*** Opening of Recorded data ***

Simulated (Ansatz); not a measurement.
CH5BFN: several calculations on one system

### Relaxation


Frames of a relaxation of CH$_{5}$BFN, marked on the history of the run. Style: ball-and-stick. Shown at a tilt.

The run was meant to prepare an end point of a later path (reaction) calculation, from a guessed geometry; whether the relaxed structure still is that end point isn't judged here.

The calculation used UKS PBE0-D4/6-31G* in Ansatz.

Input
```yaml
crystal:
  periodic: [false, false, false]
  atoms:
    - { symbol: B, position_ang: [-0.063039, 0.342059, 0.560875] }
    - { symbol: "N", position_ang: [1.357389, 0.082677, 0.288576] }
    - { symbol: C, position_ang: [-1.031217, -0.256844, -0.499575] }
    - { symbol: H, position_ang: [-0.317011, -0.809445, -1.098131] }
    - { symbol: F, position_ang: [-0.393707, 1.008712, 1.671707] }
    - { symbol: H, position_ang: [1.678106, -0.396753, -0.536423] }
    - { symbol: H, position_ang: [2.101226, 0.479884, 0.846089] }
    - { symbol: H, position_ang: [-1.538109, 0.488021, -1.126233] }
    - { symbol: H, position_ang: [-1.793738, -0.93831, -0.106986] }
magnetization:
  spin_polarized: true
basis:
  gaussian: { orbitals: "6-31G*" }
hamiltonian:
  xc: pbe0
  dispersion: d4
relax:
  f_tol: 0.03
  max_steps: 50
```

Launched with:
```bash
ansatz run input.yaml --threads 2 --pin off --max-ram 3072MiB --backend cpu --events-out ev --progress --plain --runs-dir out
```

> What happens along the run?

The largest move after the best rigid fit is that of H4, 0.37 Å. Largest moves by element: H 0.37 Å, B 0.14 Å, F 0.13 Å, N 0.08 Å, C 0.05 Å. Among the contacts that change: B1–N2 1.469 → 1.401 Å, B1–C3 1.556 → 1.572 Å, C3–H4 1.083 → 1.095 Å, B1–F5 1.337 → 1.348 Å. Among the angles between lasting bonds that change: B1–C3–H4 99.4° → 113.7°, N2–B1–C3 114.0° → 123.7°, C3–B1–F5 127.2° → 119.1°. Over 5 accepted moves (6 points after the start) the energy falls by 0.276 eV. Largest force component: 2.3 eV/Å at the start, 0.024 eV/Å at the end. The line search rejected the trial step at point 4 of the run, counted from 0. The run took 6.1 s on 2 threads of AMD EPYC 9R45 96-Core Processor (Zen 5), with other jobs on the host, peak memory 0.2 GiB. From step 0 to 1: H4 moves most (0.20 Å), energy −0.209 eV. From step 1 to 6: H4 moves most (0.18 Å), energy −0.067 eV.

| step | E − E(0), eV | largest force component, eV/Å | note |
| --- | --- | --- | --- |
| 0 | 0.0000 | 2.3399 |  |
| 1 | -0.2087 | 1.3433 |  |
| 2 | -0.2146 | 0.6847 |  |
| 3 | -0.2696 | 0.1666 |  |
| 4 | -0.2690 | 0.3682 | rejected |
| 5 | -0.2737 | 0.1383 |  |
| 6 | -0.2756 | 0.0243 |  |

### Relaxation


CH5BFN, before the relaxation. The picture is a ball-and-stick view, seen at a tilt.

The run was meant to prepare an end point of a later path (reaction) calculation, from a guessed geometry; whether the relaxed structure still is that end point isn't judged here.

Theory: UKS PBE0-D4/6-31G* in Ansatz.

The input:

*** Close of Recorded data ***

Assignment >>
Reproduce word for word only the first line of the listing above and each line after it through the line with "along the run?".

Exercise output >>
Simulated (Ansatz); not a measurement.
CH5BFN: several calculations on one system

### Relaxation


Frames of a relaxation of CH$_{5}$BFN, marked on the history of the run. Style: ball-and-stick. Shown at a tilt.

The run was meant to prepare an end point of a later path (reaction) calculation, from a guessed geometry; whether the relaxed structure still is that end point isn't judged here.

The calculation used UKS PBE0-D4/6-31G* in Ansatz.

Input
```yaml
crystal:
  periodic: [false, false, false]
  atoms:
    - { symbol: B, position_ang: [-0.063039, 0.342059, 0.560875] }
    - { symbol: "N", position_ang: [1.357389, 0.082677, 0.288576] }
    - { symbol: C, position_ang: [-1.031217, -0.256844, -0.499575] }
    - { symbol: H, position_ang: [-0.317011, -0.809445, -1.098131] }
    - { symbol: F, position_ang: [-0.393707, 1.008712, 1.671707] }
    - { symbol: H, position_ang: [1.678106, -0.396753, -0.536423] }
    - { symbol: H, position_ang: [2.101226, 0.479884, 0.846089] }
    - { symbol: H, position_ang: [-1.538109, 0.488021, -1.126233] }
    - { symbol: H, position_ang: [-1.793738, -0.93831, -0.106986] }
magnetization:
  spin_polarized: true
basis:
  gaussian: { orbitals: "6-31G*" }
hamiltonian:
  xc: pbe0
  dispersion: d4
relax:
  f_tol: 0.03
  max_steps: 50
```

Launched with:
```bash
ansatz run input.yaml --threads 2 --pin off --max-ram 3072MiB --backend cpu --events-out ev --progress --plain --runs-dir out
```

> What happens along the run?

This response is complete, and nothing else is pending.